* **MATERIAL PROVIDED**:
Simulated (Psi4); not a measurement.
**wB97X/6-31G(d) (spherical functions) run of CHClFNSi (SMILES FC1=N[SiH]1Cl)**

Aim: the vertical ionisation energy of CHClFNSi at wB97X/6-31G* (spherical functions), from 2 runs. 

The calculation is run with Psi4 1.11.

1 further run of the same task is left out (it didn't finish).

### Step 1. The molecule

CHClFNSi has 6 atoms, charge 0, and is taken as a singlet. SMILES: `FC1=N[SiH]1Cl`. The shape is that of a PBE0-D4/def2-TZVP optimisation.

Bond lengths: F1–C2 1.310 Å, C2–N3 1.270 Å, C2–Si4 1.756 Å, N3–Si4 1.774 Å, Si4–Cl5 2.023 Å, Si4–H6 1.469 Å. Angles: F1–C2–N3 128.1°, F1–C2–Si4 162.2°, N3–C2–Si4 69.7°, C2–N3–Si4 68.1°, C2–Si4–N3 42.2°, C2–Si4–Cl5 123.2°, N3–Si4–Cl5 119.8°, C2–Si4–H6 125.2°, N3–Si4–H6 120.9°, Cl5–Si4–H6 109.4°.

* **ASSIGNMENT**:
Write out all of the records exactly as they stand above.

* **WRITTEN RESPONSE**:
Simulated (Psi4); not a measurement.
**wB97X/6-31G(d) (spherical functions) run of CHClFNSi (SMILES FC1=N[SiH]1Cl)**

Aim: the vertical ionisation energy of CHClFNSi at wB97X/6-31G* (spherical functions), from 2 runs. 

The calculation is run with Psi4 1.11.

1 further run of the same task is left out (it didn't finish).

### Step 1. The molecule

CHClFNSi has 6 atoms, charge 0, and is taken as a singlet. SMILES: `FC1=N[SiH]1Cl`. The shape is that of a PBE0-D4/def2-TZVP optimisation.

Bond lengths: F1–C2 1.310 Å, C2–N3 1.270 Å, C2–Si4 1.756 Å, N3–Si4 1.774 Å, Si4–Cl5 2.023 Å, Si4–H6 1.469 Å. Angles: F1–C2–N3 128.1°, F1–C2–Si4 162.2°, N3–C2–Si4 69.7°, C2–N3–Si4 68.1°, C2–Si4–N3 42.2°, C2–Si4–Cl5 123.2°, N3–Si4–Cl5 119.8°, C2–Si4–H6 125.2°, N3–Si4–H6 120.9°, Cl5–Si4–H6 109.4°.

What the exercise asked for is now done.